| GIVEN ENTRIES |
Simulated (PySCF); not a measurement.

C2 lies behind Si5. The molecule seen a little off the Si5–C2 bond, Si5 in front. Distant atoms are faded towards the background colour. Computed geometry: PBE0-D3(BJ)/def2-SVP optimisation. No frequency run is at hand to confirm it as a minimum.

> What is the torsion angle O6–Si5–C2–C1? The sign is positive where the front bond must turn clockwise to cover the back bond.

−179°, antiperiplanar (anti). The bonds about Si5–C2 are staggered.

| BRIEF |
Retype only the stretch of lines above starting at the one with "C2 lies behind" and stopping at the one with "the back bond.", exactly as written, with both kept.

| WRITTEN RESPONSE |
C2 lies behind Si5. The molecule seen a little off the Si5–C2 bond, Si5 in front. Distant atoms are faded towards the background colour. Computed geometry: PBE0-D3(BJ)/def2-SVP optimisation. No frequency run is at hand to confirm it as a minimum.

> What is the torsion angle O6–Si5–C2–C1? The sign is positive where the front bond must turn clockwise to cover the back bond.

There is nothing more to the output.